---+---

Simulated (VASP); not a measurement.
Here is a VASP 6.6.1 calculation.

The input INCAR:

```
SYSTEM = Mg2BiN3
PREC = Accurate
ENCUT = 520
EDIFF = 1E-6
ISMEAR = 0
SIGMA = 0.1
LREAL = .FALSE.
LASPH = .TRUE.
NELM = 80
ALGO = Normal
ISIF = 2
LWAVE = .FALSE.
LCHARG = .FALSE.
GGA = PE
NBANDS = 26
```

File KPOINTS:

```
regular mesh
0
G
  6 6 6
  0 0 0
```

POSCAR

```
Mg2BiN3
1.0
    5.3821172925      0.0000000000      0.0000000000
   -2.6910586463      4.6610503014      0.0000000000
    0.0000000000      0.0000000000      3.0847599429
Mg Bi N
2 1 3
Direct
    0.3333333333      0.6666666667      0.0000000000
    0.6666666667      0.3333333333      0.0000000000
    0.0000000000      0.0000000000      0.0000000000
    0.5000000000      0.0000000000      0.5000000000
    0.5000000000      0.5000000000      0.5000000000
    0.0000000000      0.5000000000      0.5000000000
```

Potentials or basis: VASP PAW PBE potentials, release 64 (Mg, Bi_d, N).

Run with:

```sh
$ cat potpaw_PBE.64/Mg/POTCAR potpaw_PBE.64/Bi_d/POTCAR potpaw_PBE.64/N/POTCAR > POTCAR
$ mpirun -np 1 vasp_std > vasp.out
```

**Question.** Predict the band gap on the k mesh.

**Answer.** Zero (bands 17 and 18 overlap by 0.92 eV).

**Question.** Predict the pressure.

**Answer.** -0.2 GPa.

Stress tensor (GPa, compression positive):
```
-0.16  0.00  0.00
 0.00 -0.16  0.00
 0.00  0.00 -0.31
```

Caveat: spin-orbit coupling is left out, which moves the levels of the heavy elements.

---+---

Activity: The first line of the records begins the span, and the line containing "the k mesh." ends it. Reproduce that span exactly, both ends included.

Your response:
Simulated (VASP); not a measurement.
Here is a VASP 6.6.1 calculation.

The input INCAR:

```
SYSTEM = Mg2BiN3
PREC = Accurate
ENCUT = 520
EDIFF = 1E-6
ISMEAR = 0
SIGMA = 0.1
LREAL = .FALSE.
LASPH = .TRUE.
NELM = 80
ALGO = Normal
ISIF = 2
LWAVE = .FALSE.
LCHARG = .FALSE.
GGA = PE
NBANDS = 26
```

File KPOINTS:

```
regular mesh
0
G
  6 6 6
  0 0 0
```

POSCAR

```
Mg2BiN3
1.0
    5.3821172925      0.0000000000      0.0000000000
   -2.6910586463      4.6610503014      0.0000000000
    0.0000000000      0.0000000000      3.0847599429
Mg Bi N
2 1 3
Direct
    0.3333333333      0.6666666667      0.0000000000
    0.6666666667      0.3333333333      0.0000000000
    0.0000000000      0.0000000000      0.0000000000
    0.5000000000      0.0000000000      0.5000000000
    0.5000000000      0.5000000000      0.5000000000
    0.0000000000      0.5000000000      0.5000000000
```

Potentials or basis: VASP PAW PBE potentials, release 64 (Mg, Bi_d, N).

Run with:

```sh
$ cat potpaw_PBE.64/Mg/POTCAR potpaw_PBE.64/Bi_d/POTCAR potpaw_PBE.64/N/POTCAR > POTCAR
$ mpirun -np 1 vasp_std > vasp.out
```

**Question.** Predict the band gap on the k mesh.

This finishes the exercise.